The whole listing below is to be output exactly, with no line skipped.

(Source data):
Start of Block

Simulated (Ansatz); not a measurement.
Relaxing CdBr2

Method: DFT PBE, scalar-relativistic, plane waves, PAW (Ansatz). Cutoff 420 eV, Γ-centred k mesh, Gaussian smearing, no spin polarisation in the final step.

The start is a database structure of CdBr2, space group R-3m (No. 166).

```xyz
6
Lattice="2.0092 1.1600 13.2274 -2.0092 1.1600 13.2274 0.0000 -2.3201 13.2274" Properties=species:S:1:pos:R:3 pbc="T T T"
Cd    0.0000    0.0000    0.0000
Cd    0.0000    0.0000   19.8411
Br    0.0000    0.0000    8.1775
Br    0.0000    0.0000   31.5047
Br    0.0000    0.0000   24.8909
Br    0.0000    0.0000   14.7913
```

End of Block

(Written reply):
Simulated (Ansatz); not a measurement.
Relaxing CdBr2

Method: DFT PBE, scalar-relativistic, plane waves, PAW (Ansatz). Cutoff 420 eV, Γ-centred k mesh, Gaussian smearing, no spin polarisation in the final step.

The start is a database structure of CdBr2, space group R-3m (No. 166).

```xyz
6
Lattice="2.0092 1.1600 13.2274 -2.0092 1.1600 13.2274 0.0000 -2.3201 13.2274" Properties=species:S:1:pos:R:3 pbc="T T T"
Cd    0.0000    0.0000    0.0000
Cd    0.0000    0.0000   19.8411
Br    0.0000    0.0000    8.1775
Br    0.0000    0.0000   31.5047
Br    0.0000    0.0000   24.8909
Br    0.0000    0.0000   14.7913
```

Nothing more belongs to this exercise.